- Requirement
Would you please restate every record exactly as written?

- Entries shown
══════════════════════════════
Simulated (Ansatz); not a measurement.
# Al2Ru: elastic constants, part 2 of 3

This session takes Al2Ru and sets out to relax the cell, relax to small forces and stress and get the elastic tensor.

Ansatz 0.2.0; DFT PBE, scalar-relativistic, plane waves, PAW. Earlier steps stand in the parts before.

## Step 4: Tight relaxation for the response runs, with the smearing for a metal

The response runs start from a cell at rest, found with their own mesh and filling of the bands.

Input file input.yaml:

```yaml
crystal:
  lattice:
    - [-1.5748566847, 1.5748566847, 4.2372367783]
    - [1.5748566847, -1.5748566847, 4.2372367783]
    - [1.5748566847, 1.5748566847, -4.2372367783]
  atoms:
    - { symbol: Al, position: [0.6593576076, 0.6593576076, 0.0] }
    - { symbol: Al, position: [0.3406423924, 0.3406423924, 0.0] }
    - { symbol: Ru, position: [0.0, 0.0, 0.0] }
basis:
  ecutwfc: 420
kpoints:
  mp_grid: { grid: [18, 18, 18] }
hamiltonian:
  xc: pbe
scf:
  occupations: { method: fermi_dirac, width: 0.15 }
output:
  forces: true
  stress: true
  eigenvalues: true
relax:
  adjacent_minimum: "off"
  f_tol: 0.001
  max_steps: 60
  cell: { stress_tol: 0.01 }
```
══════════════════════════════

- Answer section
Simulated (Ansatz); not a measurement.
# Al2Ru: elastic constants, part 2 of 3

This session takes Al2Ru and sets out to relax the cell, relax to small forces and stress and get the elastic tensor.

Ansatz 0.2.0; DFT PBE, scalar-relativistic, plane waves, PAW. Earlier steps stand in the parts before.

## Step 4: Tight relaxation for the response runs, with the smearing for a metal

The response runs start from a cell at rest, found with their own mesh and filling of the bands.

Input file input.yaml:

```yaml
crystal:
  lattice:
    - [-1.5748566847, 1.5748566847, 4.2372367783]
    - [1.5748566847, -1.5748566847, 4.2372367783]
    - [1.5748566847, 1.5748566847, -4.2372367783]
  atoms:
    - { symbol: Al, position: [0.6593576076, 0.6593576076, 0.0] }
    - { symbol: Al, position: [0.3406423924, 0.3406423924, 0.0] }
    - { symbol: Ru, position: [0.0, 0.0, 0.0] }
basis:
  ecutwfc: 420
kpoints:
  mp_grid: { grid: [18, 18, 18] }
hamiltonian:
  xc: pbe
scf:
  occupations: { method: fermi_dirac, width: 0.15 }
output:
  forces: true
  stress: true
  eigenvalues: true
relax:
  adjacent_minimum: "off"
  f_tol: 0.001
  max_steps: 60
  cell: { stress_tol: 0.01 }
```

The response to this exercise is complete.